Extracted data:
╔══
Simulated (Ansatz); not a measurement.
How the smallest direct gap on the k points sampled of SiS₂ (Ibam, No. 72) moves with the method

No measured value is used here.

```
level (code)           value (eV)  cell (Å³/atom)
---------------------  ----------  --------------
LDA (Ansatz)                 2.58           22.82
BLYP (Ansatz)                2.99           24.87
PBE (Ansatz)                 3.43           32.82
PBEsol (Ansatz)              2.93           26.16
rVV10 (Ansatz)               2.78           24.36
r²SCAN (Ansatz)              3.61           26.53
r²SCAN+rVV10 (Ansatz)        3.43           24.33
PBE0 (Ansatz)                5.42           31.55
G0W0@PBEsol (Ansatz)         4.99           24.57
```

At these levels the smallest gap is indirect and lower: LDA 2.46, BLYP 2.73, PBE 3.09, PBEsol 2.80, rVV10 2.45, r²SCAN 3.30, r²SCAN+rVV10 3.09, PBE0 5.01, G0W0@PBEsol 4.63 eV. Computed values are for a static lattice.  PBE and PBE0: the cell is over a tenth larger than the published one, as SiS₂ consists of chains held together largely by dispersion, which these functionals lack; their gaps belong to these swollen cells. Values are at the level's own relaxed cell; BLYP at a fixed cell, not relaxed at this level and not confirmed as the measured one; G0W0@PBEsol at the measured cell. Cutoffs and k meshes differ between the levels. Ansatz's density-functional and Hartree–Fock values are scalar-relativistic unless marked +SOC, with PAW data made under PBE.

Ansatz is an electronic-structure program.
╚══

Task item: Start at the first line of the entries and stop at the line that contains "At these levels". Repeat every line in that span exactly, and nothing beyond it.

Task answer:
Simulated (Ansatz); not a measurement.
How the smallest direct gap on the k points sampled of SiS₂ (Ibam, No. 72) moves with the method

No measured value is used here.

```
level (code)           value (eV)  cell (Å³/atom)
---------------------  ----------  --------------
LDA (Ansatz)                 2.58           22.82
BLYP (Ansatz)                2.99           24.87
PBE (Ansatz)                 3.43           32.82
PBEsol (Ansatz)              2.93           26.16
rVV10 (Ansatz)               2.78           24.36
r²SCAN (Ansatz)              3.61           26.53
r²SCAN+rVV10 (Ansatz)        3.43           24.33
PBE0 (Ansatz)                5.42           31.55
G0W0@PBEsol (Ansatz)         4.99           24.57
```

At these levels the smallest gap is indirect and lower: LDA 2.46, BLYP 2.73, PBE 3.09, PBEsol 2.80, rVV10 2.45, r²SCAN 3.30, r²SCAN+rVV10 3.09, PBE0 5.01, G0W0@PBEsol 4.63 eV. Computed values are for a static lattice.  PBE and PBE0: the cell is over a tenth larger than the published one, as SiS₂ consists of chains held together largely by dispersion, which these functionals lack; their gaps belong to these swollen cells. Values are at the level's own relaxed cell; BLYP at a fixed cell, not relaxed at this level and not confirmed as the measured one; G0W0@PBEsol at the measured cell. Cutoffs and k meshes differ between the levels. Ansatz's density-functional and Hartree–Fock values are scalar-relativistic unless marked +SOC, with PAW data made under PBE.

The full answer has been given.